### RECORD SET
--------------------------------------------------

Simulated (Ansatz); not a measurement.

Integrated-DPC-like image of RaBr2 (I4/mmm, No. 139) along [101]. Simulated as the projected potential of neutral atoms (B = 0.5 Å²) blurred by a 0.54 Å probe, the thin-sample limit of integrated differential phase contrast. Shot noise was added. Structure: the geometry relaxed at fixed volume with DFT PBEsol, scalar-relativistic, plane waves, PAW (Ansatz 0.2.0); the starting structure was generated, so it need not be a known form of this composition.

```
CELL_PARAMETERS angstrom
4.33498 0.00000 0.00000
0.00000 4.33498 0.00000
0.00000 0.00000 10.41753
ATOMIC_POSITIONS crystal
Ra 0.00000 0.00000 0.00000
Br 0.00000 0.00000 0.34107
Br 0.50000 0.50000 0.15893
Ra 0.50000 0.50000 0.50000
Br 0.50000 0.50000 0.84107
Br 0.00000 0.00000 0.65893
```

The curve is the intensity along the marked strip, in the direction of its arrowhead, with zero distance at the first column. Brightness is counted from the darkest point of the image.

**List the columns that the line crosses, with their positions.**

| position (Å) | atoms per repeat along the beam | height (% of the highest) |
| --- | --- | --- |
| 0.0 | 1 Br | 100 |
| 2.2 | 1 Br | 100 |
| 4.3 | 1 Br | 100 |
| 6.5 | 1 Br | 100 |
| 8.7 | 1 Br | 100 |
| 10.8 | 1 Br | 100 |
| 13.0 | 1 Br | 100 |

--------------------------------------------------

### REQUIREMENT
Here the job is to output the lines from the start of the material through the line with "10.8 | 1 Br | 100 |", inclusive, exactly and with nothing else.

### YOUR RESPONSE
Simulated (Ansatz); not a measurement.

Integrated-DPC-like image of RaBr2 (I4/mmm, No. 139) along [101]. Simulated as the projected potential of neutral atoms (B = 0.5 Å²) blurred by a 0.54 Å probe, the thin-sample limit of integrated differential phase contrast. Shot noise was added. Structure: the geometry relaxed at fixed volume with DFT PBEsol, scalar-relativistic, plane waves, PAW (Ansatz 0.2.0); the starting structure was generated, so it need not be a known form of this composition.

```
CELL_PARAMETERS angstrom
4.33498 0.00000 0.00000
0.00000 4.33498 0.00000
0.00000 0.00000 10.41753
ATOMIC_POSITIONS crystal
Ra 0.00000 0.00000 0.00000
Br 0.00000 0.00000 0.34107
Br 0.50000 0.50000 0.15893
Ra 0.50000 0.50000 0.50000
Br 0.50000 0.50000 0.84107
Br 0.00000 0.00000 0.65893
```

The curve is the intensity along the marked strip, in the direction of its arrowhead, with zero distance at the first column. Brightness is counted from the darkest point of the image.

**List the columns that the line crosses, with their positions.**

| position (Å) | atoms per repeat along the beam | height (% of the highest) |
| --- | --- | --- |
| 0.0 | 1 Br | 100 |
| 2.2 | 1 Br | 100 |
| 4.3 | 1 Br | 100 |
| 6.5 | 1 Br | 100 |
| 8.7 | 1 Br | 100 |
| 10.8 | 1 Br | 100 |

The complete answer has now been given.